Exercise: Lines from the beginning of the entries up to and including the one with "F takes most." must be duplicated word for word; leave out all others.

======== Excerpted data

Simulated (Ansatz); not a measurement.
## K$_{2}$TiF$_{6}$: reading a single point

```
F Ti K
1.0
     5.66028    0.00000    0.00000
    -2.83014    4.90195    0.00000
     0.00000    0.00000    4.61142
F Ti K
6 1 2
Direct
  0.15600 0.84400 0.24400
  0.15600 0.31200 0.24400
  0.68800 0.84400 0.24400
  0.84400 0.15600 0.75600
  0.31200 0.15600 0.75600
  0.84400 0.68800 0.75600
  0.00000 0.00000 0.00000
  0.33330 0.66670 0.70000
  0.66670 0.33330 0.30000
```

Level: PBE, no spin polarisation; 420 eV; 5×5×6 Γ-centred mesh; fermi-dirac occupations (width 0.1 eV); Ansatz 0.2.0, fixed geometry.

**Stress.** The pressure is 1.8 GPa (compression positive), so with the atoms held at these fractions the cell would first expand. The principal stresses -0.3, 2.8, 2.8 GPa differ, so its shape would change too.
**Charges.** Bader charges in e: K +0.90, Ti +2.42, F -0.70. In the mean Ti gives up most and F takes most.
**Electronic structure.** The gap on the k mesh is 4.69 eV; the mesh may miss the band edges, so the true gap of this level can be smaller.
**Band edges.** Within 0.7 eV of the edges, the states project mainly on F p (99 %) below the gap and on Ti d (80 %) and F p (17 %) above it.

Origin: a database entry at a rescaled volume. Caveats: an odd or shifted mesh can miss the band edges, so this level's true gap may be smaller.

================

Response:
Simulated (Ansatz); not a measurement.
## K$_{2}$TiF$_{6}$: reading a single point

```
F Ti K
1.0
     5.66028    0.00000    0.00000
    -2.83014    4.90195    0.00000
     0.00000    0.00000    4.61142
F Ti K
6 1 2
Direct
  0.15600 0.84400 0.24400
  0.15600 0.31200 0.24400
  0.68800 0.84400 0.24400
  0.84400 0.15600 0.75600
  0.31200 0.15600 0.75600
  0.84400 0.68800 0.75600
  0.00000 0.00000 0.00000
  0.33330 0.66670 0.70000
  0.66670 0.33330 0.30000
```

Level: PBE, no spin polarisation; 420 eV; 5×5×6 Γ-centred mesh; fermi-dirac occupations (width 0.1 eV); Ansatz 0.2.0, fixed geometry.

**Stress.** The pressure is 1.8 GPa (compression positive), so with the atoms held at these fractions the cell would first expand. The principal stresses -0.3, 2.8, 2.8 GPa differ, so its shape would change too.
**Charges.** Bader charges in e: K +0.90, Ti +2.42, F -0.70. In the mean Ti gives up most and F takes most.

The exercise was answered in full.